BEGIN Material supplied

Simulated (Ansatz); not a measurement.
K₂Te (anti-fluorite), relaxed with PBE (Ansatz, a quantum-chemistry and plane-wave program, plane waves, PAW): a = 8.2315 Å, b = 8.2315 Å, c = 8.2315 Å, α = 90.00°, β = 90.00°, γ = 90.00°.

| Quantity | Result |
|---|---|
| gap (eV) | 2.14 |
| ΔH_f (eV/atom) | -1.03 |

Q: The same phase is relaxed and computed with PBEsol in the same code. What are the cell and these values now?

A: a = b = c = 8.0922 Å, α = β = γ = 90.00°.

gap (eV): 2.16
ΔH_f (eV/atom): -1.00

END Material supplied

Give again each line of the listing above, keeping every word the same.

Task answer =
Simulated (Ansatz); not a measurement.
K₂Te (anti-fluorite), relaxed with PBE (Ansatz, a quantum-chemistry and plane-wave program, plane waves, PAW): a = 8.2315 Å, b = 8.2315 Å, c = 8.2315 Å, α = 90.00°, β = 90.00°, γ = 90.00°.

| Quantity | Result |
|---|---|
| gap (eV) | 2.14 |
| ΔH_f (eV/atom) | -1.03 |

Q: The same phase is relaxed and computed with PBEsol in the same code. What are the cell and these values now?

A: a = b = c = 8.0922 Å, α = β = γ = 90.00°.

gap (eV): 2.16
ΔH_f (eV/atom): -1.00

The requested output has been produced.